Data provided:
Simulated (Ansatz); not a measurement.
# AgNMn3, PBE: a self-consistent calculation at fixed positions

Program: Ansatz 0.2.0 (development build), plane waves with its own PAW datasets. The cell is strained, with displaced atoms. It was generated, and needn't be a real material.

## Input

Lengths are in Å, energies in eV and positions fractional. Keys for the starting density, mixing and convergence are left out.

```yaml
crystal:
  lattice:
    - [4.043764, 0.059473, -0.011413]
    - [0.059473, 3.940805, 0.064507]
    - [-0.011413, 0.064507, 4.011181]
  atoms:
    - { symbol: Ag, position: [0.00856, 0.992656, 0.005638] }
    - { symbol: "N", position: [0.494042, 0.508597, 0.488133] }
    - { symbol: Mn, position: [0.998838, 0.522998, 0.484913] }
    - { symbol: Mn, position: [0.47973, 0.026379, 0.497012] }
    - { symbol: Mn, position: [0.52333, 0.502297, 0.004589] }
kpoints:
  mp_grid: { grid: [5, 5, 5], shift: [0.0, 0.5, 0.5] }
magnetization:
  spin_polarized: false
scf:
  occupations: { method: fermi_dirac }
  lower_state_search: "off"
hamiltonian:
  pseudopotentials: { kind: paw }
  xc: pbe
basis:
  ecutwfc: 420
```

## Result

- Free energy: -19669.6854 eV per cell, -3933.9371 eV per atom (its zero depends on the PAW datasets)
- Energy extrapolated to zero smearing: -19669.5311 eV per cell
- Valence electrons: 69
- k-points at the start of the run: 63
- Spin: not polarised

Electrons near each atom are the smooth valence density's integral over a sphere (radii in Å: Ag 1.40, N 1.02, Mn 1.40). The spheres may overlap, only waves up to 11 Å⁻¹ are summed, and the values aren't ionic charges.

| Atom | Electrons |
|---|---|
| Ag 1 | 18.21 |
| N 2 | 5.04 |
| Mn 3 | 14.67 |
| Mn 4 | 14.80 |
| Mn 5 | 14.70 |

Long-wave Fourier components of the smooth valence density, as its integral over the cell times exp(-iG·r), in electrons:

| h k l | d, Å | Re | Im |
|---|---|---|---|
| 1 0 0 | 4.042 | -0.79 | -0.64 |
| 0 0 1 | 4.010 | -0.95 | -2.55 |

Exercise:
Out of the data above, set down the lines from the one with "- Valence electrons: 69" to the one with "-0.79 | -0.64 |", both included, exactly as written and with no additions.

Reply:
- Valence electrons: 69
- k-points at the start of the run: 63
- Spin: not polarised

Electrons near each atom are the smooth valence density's integral over a sphere (radii in Å: Ag 1.40, N 1.02, Mn 1.40). The spheres may overlap, only waves up to 11 Å⁻¹ are summed, and the values aren't ionic charges.

| Atom | Electrons |
|---|---|
| Ag 1 | 18.21 |
| N 2 | 5.04 |
| Mn 3 | 14.67 |
| Mn 4 | 14.80 |
| Mn 5 | 14.70 |

Long-wave Fourier components of the smooth valence density, as its integral over the cell times exp(-iG·r), in electrons:

| h k l | d, Å | Re | Im |
|---|---|---|---|
| 1 0 0 | 4.042 | -0.79 | -0.64 |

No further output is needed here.